* **Activity**: Write out again, please, the records below from the first line to the line holding "The run lets cell and atoms move.", inclusive, and nothing else.

* **Provided records**:
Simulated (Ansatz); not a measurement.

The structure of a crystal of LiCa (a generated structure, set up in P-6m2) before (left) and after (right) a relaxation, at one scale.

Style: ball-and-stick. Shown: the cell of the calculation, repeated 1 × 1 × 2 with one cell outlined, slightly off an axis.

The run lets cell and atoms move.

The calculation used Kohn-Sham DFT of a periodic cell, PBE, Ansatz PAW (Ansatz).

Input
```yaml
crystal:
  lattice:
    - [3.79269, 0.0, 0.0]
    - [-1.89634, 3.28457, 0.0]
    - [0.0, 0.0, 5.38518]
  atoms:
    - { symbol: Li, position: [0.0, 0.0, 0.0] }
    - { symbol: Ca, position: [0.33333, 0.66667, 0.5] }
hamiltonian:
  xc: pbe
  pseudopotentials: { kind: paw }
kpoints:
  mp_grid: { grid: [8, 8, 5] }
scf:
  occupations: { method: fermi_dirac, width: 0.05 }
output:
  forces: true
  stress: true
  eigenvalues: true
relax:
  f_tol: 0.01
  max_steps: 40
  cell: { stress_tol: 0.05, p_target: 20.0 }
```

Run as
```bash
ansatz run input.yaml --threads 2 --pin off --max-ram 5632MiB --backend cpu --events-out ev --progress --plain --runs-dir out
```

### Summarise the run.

* **Response area**:
Simulated (Ansatz); not a measurement.

The structure of a crystal of LiCa (a generated structure, set up in P-6m2) before (left) and after (right) a relaxation, at one scale.

Style: ball-and-stick. Shown: the cell of the calculation, repeated 1 × 1 × 2 with one cell outlined, slightly off an axis.

The run lets cell and atoms move.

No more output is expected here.